● **Work task**: Below is a listing; repeat exactly the lines from the one containing "## (2) Relaxation" to the one containing "The atoms are", both included.

● **Provided records**:
%%

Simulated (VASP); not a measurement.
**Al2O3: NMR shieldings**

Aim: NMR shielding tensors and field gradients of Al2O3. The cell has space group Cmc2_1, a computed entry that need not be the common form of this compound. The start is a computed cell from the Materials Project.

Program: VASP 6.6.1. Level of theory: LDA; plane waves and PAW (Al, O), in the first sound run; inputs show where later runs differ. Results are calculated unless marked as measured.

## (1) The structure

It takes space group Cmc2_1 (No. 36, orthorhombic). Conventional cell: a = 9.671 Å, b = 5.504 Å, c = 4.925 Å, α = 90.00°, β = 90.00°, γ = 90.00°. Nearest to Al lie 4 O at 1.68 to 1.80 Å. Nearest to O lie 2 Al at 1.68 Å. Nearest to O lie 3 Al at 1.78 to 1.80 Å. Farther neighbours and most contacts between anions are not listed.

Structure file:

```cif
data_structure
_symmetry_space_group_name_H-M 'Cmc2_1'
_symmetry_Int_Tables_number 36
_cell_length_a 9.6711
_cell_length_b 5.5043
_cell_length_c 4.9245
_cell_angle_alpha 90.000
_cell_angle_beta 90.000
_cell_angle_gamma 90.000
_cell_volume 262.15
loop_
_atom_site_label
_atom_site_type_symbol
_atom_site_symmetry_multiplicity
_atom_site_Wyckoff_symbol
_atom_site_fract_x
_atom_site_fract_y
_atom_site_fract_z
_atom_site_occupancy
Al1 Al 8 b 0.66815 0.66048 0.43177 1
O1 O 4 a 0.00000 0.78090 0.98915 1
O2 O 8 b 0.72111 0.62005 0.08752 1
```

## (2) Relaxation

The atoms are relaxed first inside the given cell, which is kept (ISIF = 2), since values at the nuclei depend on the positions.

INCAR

%%

● **Result**:
## (2) Relaxation

The atoms are relaxed first inside the given cell, which is kept (ISIF = 2), since values at the nuclei depend on the positions.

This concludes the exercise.